►

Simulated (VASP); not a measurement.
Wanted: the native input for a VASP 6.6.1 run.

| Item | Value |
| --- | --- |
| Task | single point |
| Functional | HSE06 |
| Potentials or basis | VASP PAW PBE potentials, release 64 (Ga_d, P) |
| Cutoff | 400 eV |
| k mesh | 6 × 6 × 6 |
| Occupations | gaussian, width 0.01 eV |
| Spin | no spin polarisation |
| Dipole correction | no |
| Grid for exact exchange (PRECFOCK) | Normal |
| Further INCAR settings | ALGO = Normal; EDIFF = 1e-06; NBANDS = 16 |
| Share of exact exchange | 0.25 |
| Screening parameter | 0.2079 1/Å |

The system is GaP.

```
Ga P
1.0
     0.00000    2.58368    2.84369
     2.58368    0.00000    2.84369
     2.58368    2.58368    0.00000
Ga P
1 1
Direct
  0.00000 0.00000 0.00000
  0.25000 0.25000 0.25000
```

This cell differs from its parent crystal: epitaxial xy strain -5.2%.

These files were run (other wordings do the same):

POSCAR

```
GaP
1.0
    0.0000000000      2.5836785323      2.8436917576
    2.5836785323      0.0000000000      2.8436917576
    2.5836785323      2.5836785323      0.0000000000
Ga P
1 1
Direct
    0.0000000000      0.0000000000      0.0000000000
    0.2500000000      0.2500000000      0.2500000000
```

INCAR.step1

◄

• [Required action] Set down the records above once more, exactly as they stand.

• [Written response]
Simulated (VASP); not a measurement.
Wanted: the native input for a VASP 6.6.1 run.

| Item | Value |
| --- | --- |
| Task | single point |
| Functional | HSE06 |
| Potentials or basis | VASP PAW PBE potentials, release 64 (Ga_d, P) |
| Cutoff | 400 eV |
| k mesh | 6 × 6 × 6 |
| Occupations | gaussian, width 0.01 eV |
| Spin | no spin polarisation |
| Dipole correction | no |
| Grid for exact exchange (PRECFOCK) | Normal |
| Further INCAR settings | ALGO = Normal; EDIFF = 1e-06; NBANDS = 16 |
| Share of exact exchange | 0.25 |
| Screening parameter | 0.2079 1/Å |

The system is GaP.

```
Ga P
1.0
     0.00000    2.58368    2.84369
     2.58368    0.00000    2.84369
     2.58368    2.58368    0.00000
Ga P
1 1
Direct
  0.00000 0.00000 0.00000
  0.25000 0.25000 0.25000
```

This cell differs from its parent crystal: epitaxial xy strain -5.2%.

These files were run (other wordings do the same):

POSCAR

```
GaP
1.0
    0.0000000000      2.5836785323      2.8436917576
    2.5836785323      0.0000000000      2.8436917576
    2.5836785323      2.5836785323      0.0000000000
Ga P
1 1
Direct
    0.0000000000      0.0000000000      0.0000000000
    0.2500000000      0.2500000000      0.2500000000
```

INCAR.step1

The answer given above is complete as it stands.